§ **Input data**
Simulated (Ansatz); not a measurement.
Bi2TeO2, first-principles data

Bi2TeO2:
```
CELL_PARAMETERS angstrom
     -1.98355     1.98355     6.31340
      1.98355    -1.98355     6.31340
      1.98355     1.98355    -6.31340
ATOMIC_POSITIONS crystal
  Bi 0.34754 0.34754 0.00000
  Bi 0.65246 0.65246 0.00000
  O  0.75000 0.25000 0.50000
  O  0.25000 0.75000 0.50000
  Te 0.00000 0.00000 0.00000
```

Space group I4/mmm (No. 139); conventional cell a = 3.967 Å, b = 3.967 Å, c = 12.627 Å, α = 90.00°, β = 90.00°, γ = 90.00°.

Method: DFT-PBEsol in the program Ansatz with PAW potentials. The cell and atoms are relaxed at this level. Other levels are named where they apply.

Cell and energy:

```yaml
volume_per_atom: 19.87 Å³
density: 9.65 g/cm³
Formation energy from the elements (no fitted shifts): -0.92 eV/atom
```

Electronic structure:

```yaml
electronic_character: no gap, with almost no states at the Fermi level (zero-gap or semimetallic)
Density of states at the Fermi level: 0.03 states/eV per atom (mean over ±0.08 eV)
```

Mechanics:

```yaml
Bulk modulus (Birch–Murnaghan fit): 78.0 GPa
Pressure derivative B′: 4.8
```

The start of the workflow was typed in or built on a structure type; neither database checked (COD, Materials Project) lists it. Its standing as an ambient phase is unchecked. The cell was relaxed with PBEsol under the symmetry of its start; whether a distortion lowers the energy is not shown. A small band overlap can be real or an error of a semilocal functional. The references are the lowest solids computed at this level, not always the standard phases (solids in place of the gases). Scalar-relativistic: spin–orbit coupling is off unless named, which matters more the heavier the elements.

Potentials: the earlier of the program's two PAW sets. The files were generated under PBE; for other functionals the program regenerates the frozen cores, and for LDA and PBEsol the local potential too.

§ **Work task**
"The start of" marks the last line to print; print everything from the first line of the data through that line, unchanged, and nothing more.

§ **Answer section**
Simulated (Ansatz); not a measurement.
Bi2TeO2, first-principles data

Bi2TeO2:
```
CELL_PARAMETERS angstrom
     -1.98355     1.98355     6.31340
      1.98355    -1.98355     6.31340
      1.98355     1.98355    -6.31340
ATOMIC_POSITIONS crystal
  Bi 0.34754 0.34754 0.00000
  Bi 0.65246 0.65246 0.00000
  O  0.75000 0.25000 0.50000
  O  0.25000 0.75000 0.50000
  Te 0.00000 0.00000 0.00000
```

Space group I4/mmm (No. 139); conventional cell a = 3.967 Å, b = 3.967 Å, c = 12.627 Å, α = 90.00°, β = 90.00°, γ = 90.00°.

Method: DFT-PBEsol in the program Ansatz with PAW potentials. The cell and atoms are relaxed at this level. Other levels are named where they apply.

Cell and energy:

```yaml
volume_per_atom: 19.87 Å³
density: 9.65 g/cm³
Formation energy from the elements (no fitted shifts): -0.92 eV/atom
```

Electronic structure:

```yaml
electronic_character: no gap, with almost no states at the Fermi level (zero-gap or semimetallic)
Density of states at the Fermi level: 0.03 states/eV per atom (mean over ±0.08 eV)
```

Mechanics:

```yaml
Bulk modulus (Birch–Murnaghan fit): 78.0 GPa
Pressure derivative B′: 4.8
```

The start of the workflow was typed in or built on a structure type; neither database checked (COD, Materials Project) lists it. Its standing as an ambient phase is unchecked. The cell was relaxed with PBEsol under the symmetry of its start; whether a distortion lowers the energy is not shown. A small band overlap can be real or an error of a semilocal functional. The references are the lowest solids computed at this level, not always the standard phases (solids in place of the gases). Scalar-relativistic: spin–orbit coupling is off unless named, which matters more the heavier the elements.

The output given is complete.